[Data for review]

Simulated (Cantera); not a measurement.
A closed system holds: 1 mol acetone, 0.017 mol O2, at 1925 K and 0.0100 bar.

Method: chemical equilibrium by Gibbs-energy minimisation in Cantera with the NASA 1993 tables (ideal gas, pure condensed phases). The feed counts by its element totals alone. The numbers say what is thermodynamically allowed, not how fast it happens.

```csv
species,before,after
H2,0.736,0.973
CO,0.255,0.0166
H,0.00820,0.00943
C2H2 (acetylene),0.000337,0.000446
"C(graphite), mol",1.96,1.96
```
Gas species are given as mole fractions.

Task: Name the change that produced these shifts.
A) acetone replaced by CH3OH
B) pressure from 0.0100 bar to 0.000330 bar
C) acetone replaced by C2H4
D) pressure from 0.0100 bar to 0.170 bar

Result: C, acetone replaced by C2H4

[/Data for review]

» Action item
Would you restate exactly the lines of the material above, from its opening line through the line with "A closed system", and output only those?

» Written reply
Simulated (Cantera); not a measurement.
A closed system holds: 1 mol acetone, 0.017 mol O2, at 1925 K and 0.0100 bar.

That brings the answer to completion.